__Work request__
Send back exactly the lines from the opening line of the records below through the one with "Computed with DFT".

══ Extracted records ══

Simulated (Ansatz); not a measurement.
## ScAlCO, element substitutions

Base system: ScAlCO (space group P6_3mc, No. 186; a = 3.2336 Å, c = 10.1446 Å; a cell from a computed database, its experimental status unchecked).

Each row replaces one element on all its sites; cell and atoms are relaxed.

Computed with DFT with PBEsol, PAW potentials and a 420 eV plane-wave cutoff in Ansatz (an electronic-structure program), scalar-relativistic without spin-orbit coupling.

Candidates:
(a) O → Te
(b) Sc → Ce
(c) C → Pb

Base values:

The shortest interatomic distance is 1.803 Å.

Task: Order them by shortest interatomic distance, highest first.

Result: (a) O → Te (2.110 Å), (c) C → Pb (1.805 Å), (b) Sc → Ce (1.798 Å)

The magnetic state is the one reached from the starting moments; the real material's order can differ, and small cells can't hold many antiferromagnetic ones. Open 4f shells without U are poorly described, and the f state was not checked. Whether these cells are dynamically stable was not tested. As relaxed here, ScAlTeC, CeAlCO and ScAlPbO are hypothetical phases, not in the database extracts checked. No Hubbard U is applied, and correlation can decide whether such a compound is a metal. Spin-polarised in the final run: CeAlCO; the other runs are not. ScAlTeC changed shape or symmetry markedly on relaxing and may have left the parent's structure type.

═══

__Your response__
Simulated (Ansatz); not a measurement.
## ScAlCO, element substitutions

Base system: ScAlCO (space group P6_3mc, No. 186; a = 3.2336 Å, c = 10.1446 Å; a cell from a computed database, its experimental status unchecked).

Each row replaces one element on all its sites; cell and atoms are relaxed.

Computed with DFT with PBEsol, PAW potentials and a 420 eV plane-wave cutoff in Ansatz (an electronic-structure program), scalar-relativistic without spin-orbit coupling.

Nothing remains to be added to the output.